§ Entries supplied:
···
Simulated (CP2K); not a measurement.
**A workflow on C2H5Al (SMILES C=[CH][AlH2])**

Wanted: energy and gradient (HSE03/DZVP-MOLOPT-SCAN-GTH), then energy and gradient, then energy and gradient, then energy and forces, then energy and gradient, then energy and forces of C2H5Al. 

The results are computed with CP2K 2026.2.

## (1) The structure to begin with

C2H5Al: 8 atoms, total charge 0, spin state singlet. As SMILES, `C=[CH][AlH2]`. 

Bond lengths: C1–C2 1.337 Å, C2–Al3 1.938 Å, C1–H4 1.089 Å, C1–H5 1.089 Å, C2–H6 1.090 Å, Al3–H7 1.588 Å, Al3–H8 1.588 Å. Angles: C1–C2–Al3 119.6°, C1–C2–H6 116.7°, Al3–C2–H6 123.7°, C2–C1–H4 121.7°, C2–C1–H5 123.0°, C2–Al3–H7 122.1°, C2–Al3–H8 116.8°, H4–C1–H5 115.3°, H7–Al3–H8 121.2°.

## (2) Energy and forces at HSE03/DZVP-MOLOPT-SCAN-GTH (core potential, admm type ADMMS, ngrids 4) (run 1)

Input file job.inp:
···

§ Assigned task: Write out a verbatim copy of the data, beginning with its first line and ending with the line that contains "## (2) Energy".

§ Reply:
Simulated (CP2K); not a measurement.
**A workflow on C2H5Al (SMILES C=[CH][AlH2])**

Wanted: energy and gradient (HSE03/DZVP-MOLOPT-SCAN-GTH), then energy and gradient, then energy and gradient, then energy and forces, then energy and gradient, then energy and forces of C2H5Al. 

The results are computed with CP2K 2026.2.

## (1) The structure to begin with

C2H5Al: 8 atoms, total charge 0, spin state singlet. As SMILES, `C=[CH][AlH2]`. 

Bond lengths: C1–C2 1.337 Å, C2–Al3 1.938 Å, C1–H4 1.089 Å, C1–H5 1.089 Å, C2–H6 1.090 Å, Al3–H7 1.588 Å, Al3–H8 1.588 Å. Angles: C1–C2–Al3 119.6°, C1–C2–H6 116.7°, Al3–C2–H6 123.7°, C2–C1–H4 121.7°, C2–C1–H5 123.0°, C2–Al3–H7 122.1°, C2–Al3–H8 116.8°, H4–C1–H5 115.3°, H7–Al3–H8 121.2°.

## (2) Energy and forces at HSE03/DZVP-MOLOPT-SCAN-GTH (core potential, admm type ADMMS, ngrids 4) (run 1)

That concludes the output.